**Required action:** Return the material exactly. Every line must stay as it is.

|---|

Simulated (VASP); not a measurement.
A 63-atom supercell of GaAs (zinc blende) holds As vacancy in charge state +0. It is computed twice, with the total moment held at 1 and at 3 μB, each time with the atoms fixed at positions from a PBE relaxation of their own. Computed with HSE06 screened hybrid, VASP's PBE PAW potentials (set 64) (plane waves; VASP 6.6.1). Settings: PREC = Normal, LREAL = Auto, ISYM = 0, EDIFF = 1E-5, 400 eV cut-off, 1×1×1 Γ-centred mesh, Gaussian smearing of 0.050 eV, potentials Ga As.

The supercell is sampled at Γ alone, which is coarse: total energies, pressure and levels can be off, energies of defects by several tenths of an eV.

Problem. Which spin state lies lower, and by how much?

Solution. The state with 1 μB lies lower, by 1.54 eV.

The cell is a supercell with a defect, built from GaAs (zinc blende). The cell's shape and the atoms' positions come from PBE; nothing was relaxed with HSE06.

|---|

**Worked solution:**
Simulated (VASP); not a measurement.
A 63-atom supercell of GaAs (zinc blende) holds As vacancy in charge state +0. It is computed twice, with the total moment held at 1 and at 3 μB, each time with the atoms fixed at positions from a PBE relaxation of their own. Computed with HSE06 screened hybrid, VASP's PBE PAW potentials (set 64) (plane waves; VASP 6.6.1). Settings: PREC = Normal, LREAL = Auto, ISYM = 0, EDIFF = 1E-5, 400 eV cut-off, 1×1×1 Γ-centred mesh, Gaussian smearing of 0.050 eV, potentials Ga As.

The supercell is sampled at Γ alone, which is coarse: total energies, pressure and levels can be off, energies of defects by several tenths of an eV.

Problem. Which spin state lies lower, and by how much?

Solution. The state with 1 μB lies lower, by 1.54 eV.

The cell is a supercell with a defect, built from GaAs (zinc blende). The cell's shape and the atoms' positions come from PBE; nothing was relaxed with HSE06.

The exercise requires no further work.